-- Work request --
Take the data below and extract the lines from the one with "System: rutile FeF2." to the one with "Task: Fit a", inclusive, exactly as written.

##########

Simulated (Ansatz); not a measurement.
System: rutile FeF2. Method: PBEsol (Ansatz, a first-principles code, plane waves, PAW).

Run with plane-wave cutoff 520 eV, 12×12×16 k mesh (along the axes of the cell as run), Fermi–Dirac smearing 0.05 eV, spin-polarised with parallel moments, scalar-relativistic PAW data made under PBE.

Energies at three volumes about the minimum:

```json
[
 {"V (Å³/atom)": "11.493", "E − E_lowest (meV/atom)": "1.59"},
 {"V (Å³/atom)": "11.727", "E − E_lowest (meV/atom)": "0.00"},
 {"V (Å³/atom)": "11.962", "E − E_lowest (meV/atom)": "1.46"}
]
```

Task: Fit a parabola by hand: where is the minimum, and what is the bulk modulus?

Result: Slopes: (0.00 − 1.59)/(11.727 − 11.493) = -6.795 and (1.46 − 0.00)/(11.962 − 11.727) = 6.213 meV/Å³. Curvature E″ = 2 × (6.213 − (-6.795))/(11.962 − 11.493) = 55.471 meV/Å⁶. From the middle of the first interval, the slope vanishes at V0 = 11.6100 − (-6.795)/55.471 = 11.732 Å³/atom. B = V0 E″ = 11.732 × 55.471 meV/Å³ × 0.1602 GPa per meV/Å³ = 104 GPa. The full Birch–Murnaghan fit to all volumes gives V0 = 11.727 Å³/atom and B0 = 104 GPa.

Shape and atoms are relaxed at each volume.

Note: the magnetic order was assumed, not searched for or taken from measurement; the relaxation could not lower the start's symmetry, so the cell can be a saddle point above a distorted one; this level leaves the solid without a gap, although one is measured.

##########

-- Your response --
System: rutile FeF2. Method: PBEsol (Ansatz, a first-principles code, plane waves, PAW).

Run with plane-wave cutoff 520 eV, 12×12×16 k mesh (along the axes of the cell as run), Fermi–Dirac smearing 0.05 eV, spin-polarised with parallel moments, scalar-relativistic PAW data made under PBE.

Energies at three volumes about the minimum:

```json
[
 {"V (Å³/atom)": "11.493", "E − E_lowest (meV/atom)": "1.59"},
 {"V (Å³/atom)": "11.727", "E − E_lowest (meV/atom)": "0.00"},
 {"V (Å³/atom)": "11.962", "E − E_lowest (meV/atom)": "1.46"}
]
```

Task: Fit a parabola by hand: where is the minimum, and what is the bulk modulus?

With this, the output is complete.